### Assignment
Only an exact repetition of the entries counts as an answer.

### Record extracts
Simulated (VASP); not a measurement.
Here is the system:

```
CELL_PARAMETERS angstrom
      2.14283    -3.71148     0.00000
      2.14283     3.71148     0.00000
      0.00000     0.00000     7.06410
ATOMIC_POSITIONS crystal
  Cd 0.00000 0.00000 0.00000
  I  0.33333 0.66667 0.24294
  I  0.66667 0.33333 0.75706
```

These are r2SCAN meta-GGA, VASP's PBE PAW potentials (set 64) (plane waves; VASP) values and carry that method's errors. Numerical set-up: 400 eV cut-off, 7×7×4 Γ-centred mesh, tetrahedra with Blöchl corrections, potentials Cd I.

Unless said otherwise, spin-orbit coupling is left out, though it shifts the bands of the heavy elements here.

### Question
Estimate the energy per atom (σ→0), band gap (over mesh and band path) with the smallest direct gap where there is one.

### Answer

### Expected answer
Simulated (VASP); not a measurement.
Here is the system:

```
CELL_PARAMETERS angstrom
      2.14283    -3.71148     0.00000
      2.14283     3.71148     0.00000
      0.00000     0.00000     7.06410
ATOMIC_POSITIONS crystal
  Cd 0.00000 0.00000 0.00000
  I  0.33333 0.66667 0.24294
  I  0.66667 0.33333 0.75706
```

These are r2SCAN meta-GGA, VASP's PBE PAW potentials (set 64) (plane waves; VASP) values and carry that method's errors. Numerical set-up: 400 eV cut-off, 7×7×4 Γ-centred mesh, tetrahedra with Blöchl corrections, potentials Cd I.

Unless said otherwise, spin-orbit coupling is left out, though it shifts the bands of the heavy elements here.

### Question
Estimate the energy per atom (σ→0), band gap (over mesh and band path) with the smallest direct gap where there is one.

### Answer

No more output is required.